→ **REQUIRED ACTION**: Starting at the line that contains "- k-points at the start of the run: 63" in the listing below, write out every line word for word until you have written the line that contains "Y 1 | 8.96 |".

→ **PROVIDED RECORDS**:
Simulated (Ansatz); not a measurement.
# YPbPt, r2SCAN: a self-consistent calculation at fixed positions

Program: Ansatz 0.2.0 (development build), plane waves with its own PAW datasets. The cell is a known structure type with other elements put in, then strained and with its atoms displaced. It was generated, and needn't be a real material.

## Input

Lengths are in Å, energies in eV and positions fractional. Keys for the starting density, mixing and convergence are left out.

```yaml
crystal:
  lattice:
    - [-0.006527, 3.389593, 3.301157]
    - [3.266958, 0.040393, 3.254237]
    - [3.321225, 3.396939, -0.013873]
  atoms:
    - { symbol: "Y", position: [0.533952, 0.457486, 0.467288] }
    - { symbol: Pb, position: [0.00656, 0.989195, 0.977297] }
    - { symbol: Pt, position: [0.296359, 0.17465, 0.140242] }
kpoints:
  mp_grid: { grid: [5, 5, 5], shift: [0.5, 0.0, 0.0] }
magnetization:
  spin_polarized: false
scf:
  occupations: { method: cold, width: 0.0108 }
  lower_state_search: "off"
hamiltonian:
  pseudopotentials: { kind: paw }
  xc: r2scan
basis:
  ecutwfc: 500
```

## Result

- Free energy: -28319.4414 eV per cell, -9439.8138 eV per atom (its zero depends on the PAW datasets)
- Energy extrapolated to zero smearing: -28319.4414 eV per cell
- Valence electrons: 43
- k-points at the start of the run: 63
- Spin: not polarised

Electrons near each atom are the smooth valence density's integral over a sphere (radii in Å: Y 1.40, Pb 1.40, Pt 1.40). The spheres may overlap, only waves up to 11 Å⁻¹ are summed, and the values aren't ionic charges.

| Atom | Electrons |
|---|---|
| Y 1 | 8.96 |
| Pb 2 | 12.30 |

→ **EXPECTED ANSWER**:
- k-points at the start of the run: 63
- Spin: not polarised

Electrons near each atom are the smooth valence density's integral over a sphere (radii in Å: Y 1.40, Pb 1.40, Pt 1.40). The spheres may overlap, only waves up to 11 Å⁻¹ are summed, and the values aren't ionic charges.

| Atom | Electrons |
|---|---|
| Y 1 | 8.96 |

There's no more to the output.